** Opening Available data block **

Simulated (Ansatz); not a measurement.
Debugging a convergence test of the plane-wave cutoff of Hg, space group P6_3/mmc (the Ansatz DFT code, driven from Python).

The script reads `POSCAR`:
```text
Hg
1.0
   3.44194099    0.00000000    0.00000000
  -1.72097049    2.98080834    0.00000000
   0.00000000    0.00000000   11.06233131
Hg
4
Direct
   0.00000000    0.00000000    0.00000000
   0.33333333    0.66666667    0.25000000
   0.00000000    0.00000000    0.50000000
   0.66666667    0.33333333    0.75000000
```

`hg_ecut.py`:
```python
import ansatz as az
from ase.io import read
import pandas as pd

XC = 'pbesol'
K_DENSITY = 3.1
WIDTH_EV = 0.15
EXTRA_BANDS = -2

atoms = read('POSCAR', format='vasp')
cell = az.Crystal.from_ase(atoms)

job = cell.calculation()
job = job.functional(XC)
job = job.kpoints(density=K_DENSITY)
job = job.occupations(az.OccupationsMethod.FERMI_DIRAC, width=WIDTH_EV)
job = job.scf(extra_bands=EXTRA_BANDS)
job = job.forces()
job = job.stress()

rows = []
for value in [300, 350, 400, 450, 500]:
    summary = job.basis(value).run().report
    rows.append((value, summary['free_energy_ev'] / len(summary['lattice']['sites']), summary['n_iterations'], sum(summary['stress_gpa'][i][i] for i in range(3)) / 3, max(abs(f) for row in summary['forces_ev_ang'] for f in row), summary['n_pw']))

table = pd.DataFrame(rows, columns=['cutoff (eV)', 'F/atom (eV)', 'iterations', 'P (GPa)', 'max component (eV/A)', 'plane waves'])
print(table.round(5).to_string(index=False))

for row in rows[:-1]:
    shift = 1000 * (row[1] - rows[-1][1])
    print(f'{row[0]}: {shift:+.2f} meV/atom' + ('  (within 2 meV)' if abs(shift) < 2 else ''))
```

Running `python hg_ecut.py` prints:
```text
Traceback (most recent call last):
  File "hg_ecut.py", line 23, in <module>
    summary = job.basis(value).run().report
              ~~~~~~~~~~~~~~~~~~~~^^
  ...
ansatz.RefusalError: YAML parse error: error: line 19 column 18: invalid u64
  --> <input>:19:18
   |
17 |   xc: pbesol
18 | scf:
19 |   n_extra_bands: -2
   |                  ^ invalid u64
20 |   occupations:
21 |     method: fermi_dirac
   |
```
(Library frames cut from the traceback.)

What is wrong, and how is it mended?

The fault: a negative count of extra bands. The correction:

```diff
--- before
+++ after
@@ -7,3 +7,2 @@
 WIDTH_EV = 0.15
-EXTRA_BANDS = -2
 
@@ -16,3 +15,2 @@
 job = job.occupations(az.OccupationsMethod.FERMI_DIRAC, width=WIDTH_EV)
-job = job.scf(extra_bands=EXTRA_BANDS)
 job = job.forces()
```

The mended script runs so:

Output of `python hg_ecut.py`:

** Closing Available data block **

Required action:
Exactly as written, please reproduce the lines from the first line of the data to the line containing "What is wrong, and how is it mended?", inclusive, and nothing else.

Task solution:
Simulated (Ansatz); not a measurement.
Debugging a convergence test of the plane-wave cutoff of Hg, space group P6_3/mmc (the Ansatz DFT code, driven from Python).

The script reads `POSCAR`:
```text
Hg
1.0
   3.44194099    0.00000000    0.00000000
  -1.72097049    2.98080834    0.00000000
   0.00000000    0.00000000   11.06233131
Hg
4
Direct
   0.00000000    0.00000000    0.00000000
   0.33333333    0.66666667    0.25000000
   0.00000000    0.00000000    0.50000000
   0.66666667    0.33333333    0.75000000
```

`hg_ecut.py`:
```python
import ansatz as az
from ase.io import read
import pandas as pd

XC = 'pbesol'
K_DENSITY = 3.1
WIDTH_EV = 0.15
EXTRA_BANDS = -2

atoms = read('POSCAR', format='vasp')
cell = az.Crystal.from_ase(atoms)

job = cell.calculation()
job = job.functional(XC)
job = job.kpoints(density=K_DENSITY)
job = job.occupations(az.OccupationsMethod.FERMI_DIRAC, width=WIDTH_EV)
job = job.scf(extra_bands=EXTRA_BANDS)
job = job.forces()
job = job.stress()

rows = []
for value in [300, 350, 400, 450, 500]:
    summary = job.basis(value).run().report
    rows.append((value, summary['free_energy_ev'] / len(summary['lattice']['sites']), summary['n_iterations'], sum(summary['stress_gpa'][i][i] for i in range(3)) / 3, max(abs(f) for row in summary['forces_ev_ang'] for f in row), summary['n_pw']))

table = pd.DataFrame(rows, columns=['cutoff (eV)', 'F/atom (eV)', 'iterations', 'P (GPa)', 'max component (eV/A)', 'plane waves'])
print(table.round(5).to_string(index=False))

for row in rows[:-1]:
    shift = 1000 * (row[1] - rows[-1][1])
    print(f'{row[0]}: {shift:+.2f} meV/atom' + ('  (within 2 meV)' if abs(shift) < 2 else ''))
```

Running `python hg_ecut.py` prints:
```text
Traceback (most recent call last):
  File "hg_ecut.py", line 23, in <module>
    summary = job.basis(value).run().report
              ~~~~~~~~~~~~~~~~~~~~^^
  ...
ansatz.RefusalError: YAML parse error: error: line 19 column 18: invalid u64
  --> <input>:19:18
   |
17 |   xc: pbesol
18 | scf:
19 |   n_extra_bands: -2
   |                  ^ invalid u64
20 |   occupations:
21 |     method: fermi_dirac
   |
```
(Library frames cut from the traceback.)

What is wrong, and how is it mended?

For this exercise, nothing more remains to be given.